STORED DATA.
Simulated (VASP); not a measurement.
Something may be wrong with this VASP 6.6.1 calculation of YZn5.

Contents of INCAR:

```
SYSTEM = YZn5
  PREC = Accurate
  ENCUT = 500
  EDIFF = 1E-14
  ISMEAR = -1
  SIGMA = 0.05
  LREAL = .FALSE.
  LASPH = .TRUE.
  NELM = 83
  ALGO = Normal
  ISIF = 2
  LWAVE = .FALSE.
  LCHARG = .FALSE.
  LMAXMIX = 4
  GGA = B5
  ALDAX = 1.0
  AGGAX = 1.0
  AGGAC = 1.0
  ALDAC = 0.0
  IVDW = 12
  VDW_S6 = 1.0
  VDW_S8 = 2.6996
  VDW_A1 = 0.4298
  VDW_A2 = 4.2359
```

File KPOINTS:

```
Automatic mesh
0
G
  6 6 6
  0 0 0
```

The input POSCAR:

ASSIGNED TASK.
For this exercise, restate every record word for word.

WRITTEN ANSWER.
Simulated (VASP); not a measurement.
Something may be wrong with this VASP 6.6.1 calculation of YZn5.

Contents of INCAR:

```
SYSTEM = YZn5
  PREC = Accurate
  ENCUT = 500
  EDIFF = 1E-14
  ISMEAR = -1
  SIGMA = 0.05
  LREAL = .FALSE.
  LASPH = .TRUE.
  NELM = 83
  ALGO = Normal
  ISIF = 2
  LWAVE = .FALSE.
  LCHARG = .FALSE.
  LMAXMIX = 4
  GGA = B5
  ALDAX = 1.0
  AGGAX = 1.0
  AGGAC = 1.0
  ALDAC = 0.0
  IVDW = 12
  VDW_S6 = 1.0
  VDW_S8 = 2.6996
  VDW_A1 = 0.4298
  VDW_A2 = 4.2359
```

File KPOINTS:

```
Automatic mesh
0
G
  6 6 6
  0 0 0
```

The input POSCAR:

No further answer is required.